▸ **Required action**: Your task is to transcribe the entries below exactly, from their first line down to the line containing "# AsCd, r2SCAN: a", and to stop there.

+ + + +

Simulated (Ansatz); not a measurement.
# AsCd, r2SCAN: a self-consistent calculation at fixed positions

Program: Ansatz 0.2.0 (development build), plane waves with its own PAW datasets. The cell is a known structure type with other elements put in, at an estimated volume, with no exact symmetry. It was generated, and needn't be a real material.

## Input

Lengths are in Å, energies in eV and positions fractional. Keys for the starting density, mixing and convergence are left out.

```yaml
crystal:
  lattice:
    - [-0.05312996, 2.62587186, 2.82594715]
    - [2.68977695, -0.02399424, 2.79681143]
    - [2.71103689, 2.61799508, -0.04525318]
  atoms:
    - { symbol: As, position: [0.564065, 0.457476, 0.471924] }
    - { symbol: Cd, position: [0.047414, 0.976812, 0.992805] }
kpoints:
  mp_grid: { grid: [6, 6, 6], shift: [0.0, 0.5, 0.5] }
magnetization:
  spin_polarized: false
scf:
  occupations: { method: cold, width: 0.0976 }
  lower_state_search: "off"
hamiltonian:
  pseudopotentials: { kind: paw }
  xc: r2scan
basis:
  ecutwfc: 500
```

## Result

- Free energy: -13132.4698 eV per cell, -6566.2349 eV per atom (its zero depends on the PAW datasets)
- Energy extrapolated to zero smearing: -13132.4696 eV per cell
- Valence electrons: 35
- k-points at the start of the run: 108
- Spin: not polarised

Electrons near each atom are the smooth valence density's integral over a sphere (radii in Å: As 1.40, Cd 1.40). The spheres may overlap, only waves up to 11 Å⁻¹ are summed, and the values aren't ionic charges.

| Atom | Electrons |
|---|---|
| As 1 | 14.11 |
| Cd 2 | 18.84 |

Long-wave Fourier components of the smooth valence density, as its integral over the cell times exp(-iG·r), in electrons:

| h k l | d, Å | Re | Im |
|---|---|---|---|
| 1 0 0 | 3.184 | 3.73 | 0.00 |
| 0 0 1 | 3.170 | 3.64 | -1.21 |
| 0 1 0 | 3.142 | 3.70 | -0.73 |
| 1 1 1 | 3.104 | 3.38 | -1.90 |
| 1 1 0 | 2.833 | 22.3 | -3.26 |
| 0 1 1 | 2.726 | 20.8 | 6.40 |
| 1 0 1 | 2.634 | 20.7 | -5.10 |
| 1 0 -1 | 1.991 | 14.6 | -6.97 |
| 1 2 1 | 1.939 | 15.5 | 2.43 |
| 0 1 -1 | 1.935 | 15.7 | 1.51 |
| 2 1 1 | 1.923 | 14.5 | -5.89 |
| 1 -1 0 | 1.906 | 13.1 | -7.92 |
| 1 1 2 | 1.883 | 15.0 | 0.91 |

+ + + +

▸ **Exercise result**:
Simulated (Ansatz); not a measurement.
# AsCd, r2SCAN: a self-consistent calculation at fixed positions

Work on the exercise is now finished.